■ Exercise: Everything from the first line of the entries through the line containing "at 10 GPa**" is to be retyped exactly, and nothing beyond it.

■ Record extracts:
....

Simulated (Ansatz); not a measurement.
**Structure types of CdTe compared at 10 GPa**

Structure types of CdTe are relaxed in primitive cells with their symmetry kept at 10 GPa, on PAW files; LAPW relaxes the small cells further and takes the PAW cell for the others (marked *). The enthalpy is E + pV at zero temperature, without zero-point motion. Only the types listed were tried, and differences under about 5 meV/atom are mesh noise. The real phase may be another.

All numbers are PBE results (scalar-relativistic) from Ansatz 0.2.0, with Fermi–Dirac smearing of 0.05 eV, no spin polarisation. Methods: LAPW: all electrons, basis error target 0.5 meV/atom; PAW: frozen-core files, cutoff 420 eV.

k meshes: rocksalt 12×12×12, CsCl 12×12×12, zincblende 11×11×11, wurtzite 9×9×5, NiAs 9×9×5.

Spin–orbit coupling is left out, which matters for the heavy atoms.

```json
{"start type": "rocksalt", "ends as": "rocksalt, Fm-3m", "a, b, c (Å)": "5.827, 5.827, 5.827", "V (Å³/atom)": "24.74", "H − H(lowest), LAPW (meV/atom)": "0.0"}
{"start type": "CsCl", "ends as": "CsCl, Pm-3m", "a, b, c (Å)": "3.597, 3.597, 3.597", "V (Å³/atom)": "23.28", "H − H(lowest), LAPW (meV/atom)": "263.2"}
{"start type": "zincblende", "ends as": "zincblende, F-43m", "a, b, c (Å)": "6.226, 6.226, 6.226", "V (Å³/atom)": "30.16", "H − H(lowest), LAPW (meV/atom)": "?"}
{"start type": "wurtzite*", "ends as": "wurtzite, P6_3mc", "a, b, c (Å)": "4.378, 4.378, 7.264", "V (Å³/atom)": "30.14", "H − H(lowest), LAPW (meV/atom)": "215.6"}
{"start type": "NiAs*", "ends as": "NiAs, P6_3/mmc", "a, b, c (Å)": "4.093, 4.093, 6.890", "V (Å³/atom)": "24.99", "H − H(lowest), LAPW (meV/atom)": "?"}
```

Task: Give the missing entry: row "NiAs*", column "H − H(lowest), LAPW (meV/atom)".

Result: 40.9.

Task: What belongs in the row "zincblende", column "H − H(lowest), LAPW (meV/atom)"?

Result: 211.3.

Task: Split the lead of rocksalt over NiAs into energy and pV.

....

■ Task solution:
Simulated (Ansatz); not a measurement.
**Structure types of CdTe compared at 10 GPa**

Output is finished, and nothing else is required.